Work request. From the first line to the last, write out the material verbatim.

:: Record set ::

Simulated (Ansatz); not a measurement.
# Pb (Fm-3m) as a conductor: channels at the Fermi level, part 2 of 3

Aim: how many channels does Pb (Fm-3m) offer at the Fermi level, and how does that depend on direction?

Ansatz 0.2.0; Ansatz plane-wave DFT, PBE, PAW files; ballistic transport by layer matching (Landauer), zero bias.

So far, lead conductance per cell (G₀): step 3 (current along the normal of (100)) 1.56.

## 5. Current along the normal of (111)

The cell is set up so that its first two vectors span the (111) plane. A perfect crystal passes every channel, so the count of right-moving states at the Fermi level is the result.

:::

Result.
Simulated (Ansatz); not a measurement.
# Pb (Fm-3m) as a conductor: channels at the Fermi level, part 2 of 3

Aim: how many channels does Pb (Fm-3m) offer at the Fermi level, and how does that depend on direction?

Ansatz 0.2.0; Ansatz plane-wave DFT, PBE, PAW files; ballistic transport by layer matching (Landauer), zero bias.

So far, lead conductance per cell (G₀): step 3 (current along the normal of (100)) 1.56.

## 5. Current along the normal of (111)

The cell is set up so that its first two vectors span the (111) plane. A perfect crystal passes every channel, so the count of right-moving states at the Fermi level is the result.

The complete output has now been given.